- _WORK INSTRUCTION_
Using the listing below, print exactly everything from the line with "Runs on O. Level: PBE+D3(BJ)." down to the line with "The cell holds", both included, and nothing more.

*** Opening of MATERIAL SUPPLIED ***
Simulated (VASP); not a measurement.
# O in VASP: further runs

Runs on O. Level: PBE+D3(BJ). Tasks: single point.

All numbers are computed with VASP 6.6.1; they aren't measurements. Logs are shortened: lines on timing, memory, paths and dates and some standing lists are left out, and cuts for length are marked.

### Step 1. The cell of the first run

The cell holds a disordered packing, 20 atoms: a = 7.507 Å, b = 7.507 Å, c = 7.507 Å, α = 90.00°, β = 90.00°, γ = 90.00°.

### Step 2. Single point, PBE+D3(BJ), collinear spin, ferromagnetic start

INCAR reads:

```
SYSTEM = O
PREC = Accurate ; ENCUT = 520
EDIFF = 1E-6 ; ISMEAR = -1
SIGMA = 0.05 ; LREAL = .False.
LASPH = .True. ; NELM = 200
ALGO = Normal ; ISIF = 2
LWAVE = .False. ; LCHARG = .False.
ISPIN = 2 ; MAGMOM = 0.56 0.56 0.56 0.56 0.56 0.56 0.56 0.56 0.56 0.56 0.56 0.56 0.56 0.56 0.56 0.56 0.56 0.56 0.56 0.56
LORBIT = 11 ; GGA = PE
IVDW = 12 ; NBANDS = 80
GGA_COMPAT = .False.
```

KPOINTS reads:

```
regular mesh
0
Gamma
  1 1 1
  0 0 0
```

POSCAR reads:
*** Close of MATERIAL SUPPLIED ***

- _YOUR SOLUTION_
Runs on O. Level: PBE+D3(BJ). Tasks: single point.

All numbers are computed with VASP 6.6.1; they aren't measurements. Logs are shortened: lines on timing, memory, paths and dates and some standing lists are left out, and cuts for length are marked.

### Step 1. The cell of the first run

The cell holds a disordered packing, 20 atoms: a = 7.507 Å, b = 7.507 Å, c = 7.507 Å, α = 90.00°, β = 90.00°, γ = 90.00°.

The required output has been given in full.